[Required action]
Each entry in the material below should be reproduced exactly.

[The data]
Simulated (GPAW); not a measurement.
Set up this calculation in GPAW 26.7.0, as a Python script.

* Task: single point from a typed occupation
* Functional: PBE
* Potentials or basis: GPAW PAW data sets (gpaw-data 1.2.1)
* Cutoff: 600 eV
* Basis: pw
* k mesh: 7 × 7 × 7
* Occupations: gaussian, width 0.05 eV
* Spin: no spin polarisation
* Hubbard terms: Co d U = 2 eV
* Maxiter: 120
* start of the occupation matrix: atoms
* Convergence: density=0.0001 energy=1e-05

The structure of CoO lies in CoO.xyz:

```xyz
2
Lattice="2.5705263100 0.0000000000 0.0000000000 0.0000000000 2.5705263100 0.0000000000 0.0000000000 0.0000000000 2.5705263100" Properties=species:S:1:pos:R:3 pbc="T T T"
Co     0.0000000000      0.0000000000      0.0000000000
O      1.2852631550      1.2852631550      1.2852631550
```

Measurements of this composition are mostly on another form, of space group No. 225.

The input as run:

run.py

[Exercise answer]
Simulated (GPAW); not a measurement.
Set up this calculation in GPAW 26.7.0, as a Python script.

* Task: single point from a typed occupation
* Functional: PBE
* Potentials or basis: GPAW PAW data sets (gpaw-data 1.2.1)
* Cutoff: 600 eV
* Basis: pw
* k mesh: 7 × 7 × 7
* Occupations: gaussian, width 0.05 eV
* Spin: no spin polarisation
* Hubbard terms: Co d U = 2 eV
* Maxiter: 120
* start of the occupation matrix: atoms
* Convergence: density=0.0001 energy=1e-05

The structure of CoO lies in CoO.xyz:

```xyz
2
Lattice="2.5705263100 0.0000000000 0.0000000000 0.0000000000 2.5705263100 0.0000000000 0.0000000000 0.0000000000 2.5705263100" Properties=species:S:1:pos:R:3 pbc="T T T"
Co     0.0000000000      0.0000000000      0.0000000000
O      1.2852631550      1.2852631550      1.2852631550
```

Measurements of this composition are mostly on another form, of space group No. 225.

The input as run:

run.py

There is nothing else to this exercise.